* * * *
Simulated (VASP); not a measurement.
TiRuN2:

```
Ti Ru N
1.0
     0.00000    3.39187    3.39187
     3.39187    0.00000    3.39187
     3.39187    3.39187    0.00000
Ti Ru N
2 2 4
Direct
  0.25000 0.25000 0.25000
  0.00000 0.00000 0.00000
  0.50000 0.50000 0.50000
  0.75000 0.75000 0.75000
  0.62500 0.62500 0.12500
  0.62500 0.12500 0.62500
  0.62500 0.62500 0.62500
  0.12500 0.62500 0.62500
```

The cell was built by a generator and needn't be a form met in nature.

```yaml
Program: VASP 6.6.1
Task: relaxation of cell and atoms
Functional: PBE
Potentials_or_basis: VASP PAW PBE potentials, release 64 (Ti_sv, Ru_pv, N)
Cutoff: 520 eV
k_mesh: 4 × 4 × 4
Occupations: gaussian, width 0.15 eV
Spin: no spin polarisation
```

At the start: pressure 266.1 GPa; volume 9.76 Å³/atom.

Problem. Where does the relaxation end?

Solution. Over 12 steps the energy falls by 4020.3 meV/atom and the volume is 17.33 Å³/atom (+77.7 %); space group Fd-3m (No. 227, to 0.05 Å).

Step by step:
* * * *

Only the lines from the beginning of the listing through the line containing "Problem. Where does the relaxation end?" are wanted, each restated word for word.

RESPONSE ::
Simulated (VASP); not a measurement.
TiRuN2:

```
Ti Ru N
1.0
     0.00000    3.39187    3.39187
     3.39187    0.00000    3.39187
     3.39187    3.39187    0.00000
Ti Ru N
2 2 4
Direct
  0.25000 0.25000 0.25000
  0.00000 0.00000 0.00000
  0.50000 0.50000 0.50000
  0.75000 0.75000 0.75000
  0.62500 0.62500 0.12500
  0.62500 0.12500 0.62500
  0.62500 0.62500 0.62500
  0.12500 0.62500 0.62500
```

The cell was built by a generator and needn't be a form met in nature.

```yaml
Program: VASP 6.6.1
Task: relaxation of cell and atoms
Functional: PBE
Potentials_or_basis: VASP PAW PBE potentials, release 64 (Ti_sv, Ru_pv, N)
Cutoff: 520 eV
k_mesh: 4 × 4 × 4
Occupations: gaussian, width 0.15 eV
Spin: no spin polarisation
```

At the start: pressure 266.1 GPa; volume 9.76 Å³/atom.

Problem. Where does the relaxation end?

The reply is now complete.